Action item | Set down a word-for-word copy of the data below, limited to the lines from the first through the line with "Alike in both".

Available data |
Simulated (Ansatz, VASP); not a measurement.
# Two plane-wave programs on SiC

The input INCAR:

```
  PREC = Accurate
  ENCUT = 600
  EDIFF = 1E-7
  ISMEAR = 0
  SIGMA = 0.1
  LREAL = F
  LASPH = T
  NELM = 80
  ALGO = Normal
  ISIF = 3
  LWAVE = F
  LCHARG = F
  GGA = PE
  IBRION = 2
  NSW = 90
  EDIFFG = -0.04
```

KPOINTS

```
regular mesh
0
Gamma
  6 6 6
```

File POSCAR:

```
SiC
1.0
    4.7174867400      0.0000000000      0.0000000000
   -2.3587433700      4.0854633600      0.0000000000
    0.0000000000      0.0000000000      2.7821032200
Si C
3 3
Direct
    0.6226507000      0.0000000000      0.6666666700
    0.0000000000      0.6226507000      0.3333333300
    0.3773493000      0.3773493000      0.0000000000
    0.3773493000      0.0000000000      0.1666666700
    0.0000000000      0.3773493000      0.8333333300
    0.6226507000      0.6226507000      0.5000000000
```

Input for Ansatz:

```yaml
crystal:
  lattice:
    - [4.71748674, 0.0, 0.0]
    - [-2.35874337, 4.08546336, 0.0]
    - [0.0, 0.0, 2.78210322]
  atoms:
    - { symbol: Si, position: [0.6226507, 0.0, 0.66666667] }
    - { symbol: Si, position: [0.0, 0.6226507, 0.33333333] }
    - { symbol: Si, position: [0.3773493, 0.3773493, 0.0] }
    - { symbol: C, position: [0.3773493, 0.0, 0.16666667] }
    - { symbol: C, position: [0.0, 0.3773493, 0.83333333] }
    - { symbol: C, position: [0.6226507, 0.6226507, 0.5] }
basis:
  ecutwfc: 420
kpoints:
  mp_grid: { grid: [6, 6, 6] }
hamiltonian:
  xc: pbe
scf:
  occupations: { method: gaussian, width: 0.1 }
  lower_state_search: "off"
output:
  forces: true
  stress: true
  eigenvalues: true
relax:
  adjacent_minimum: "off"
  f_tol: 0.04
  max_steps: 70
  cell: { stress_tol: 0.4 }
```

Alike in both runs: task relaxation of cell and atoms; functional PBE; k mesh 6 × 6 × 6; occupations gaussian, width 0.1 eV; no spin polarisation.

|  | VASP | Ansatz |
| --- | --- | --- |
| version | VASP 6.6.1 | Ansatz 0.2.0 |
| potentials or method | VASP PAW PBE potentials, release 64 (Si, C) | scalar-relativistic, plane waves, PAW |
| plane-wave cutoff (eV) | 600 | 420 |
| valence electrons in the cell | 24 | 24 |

Task result |
Simulated (Ansatz, VASP); not a measurement.
# Two plane-wave programs on SiC

The input INCAR:

```
  PREC = Accurate
  ENCUT = 600
  EDIFF = 1E-7
  ISMEAR = 0
  SIGMA = 0.1
  LREAL = F
  LASPH = T
  NELM = 80
  ALGO = Normal
  ISIF = 3
  LWAVE = F
  LCHARG = F
  GGA = PE
  IBRION = 2
  NSW = 90
  EDIFFG = -0.04
```

KPOINTS

```
regular mesh
0
Gamma
  6 6 6
```

File POSCAR:

```
SiC
1.0
    4.7174867400      0.0000000000      0.0000000000
   -2.3587433700      4.0854633600      0.0000000000
    0.0000000000      0.0000000000      2.7821032200
Si C
3 3
Direct
    0.6226507000      0.0000000000      0.6666666700
    0.0000000000      0.6226507000      0.3333333300
    0.3773493000      0.3773493000      0.0000000000
    0.3773493000      0.0000000000      0.1666666700
    0.0000000000      0.3773493000      0.8333333300
    0.6226507000      0.6226507000      0.5000000000
```

Input for Ansatz:

```yaml
crystal:
  lattice:
    - [4.71748674, 0.0, 0.0]
    - [-2.35874337, 4.08546336, 0.0]
    - [0.0, 0.0, 2.78210322]
  atoms:
    - { symbol: Si, position: [0.6226507, 0.0, 0.66666667] }
    - { symbol: Si, position: [0.0, 0.6226507, 0.33333333] }
    - { symbol: Si, position: [0.3773493, 0.3773493, 0.0] }
    - { symbol: C, position: [0.3773493, 0.0, 0.16666667] }
    - { symbol: C, position: [0.0, 0.3773493, 0.83333333] }
    - { symbol: C, position: [0.6226507, 0.6226507, 0.5] }
basis:
  ecutwfc: 420
kpoints:
  mp_grid: { grid: [6, 6, 6] }
hamiltonian:
  xc: pbe
scf:
  occupations: { method: gaussian, width: 0.1 }
  lower_state_search: "off"
output:
  forces: true
  stress: true
  eigenvalues: true
relax:
  adjacent_minimum: "off"
  f_tol: 0.04
  max_steps: 70
  cell: { stress_tol: 0.4 }
```

Alike in both runs: task relaxation of cell and atoms; functional PBE; k mesh 6 × 6 × 6; occupations gaussian, width 0.1 eV; no spin polarisation.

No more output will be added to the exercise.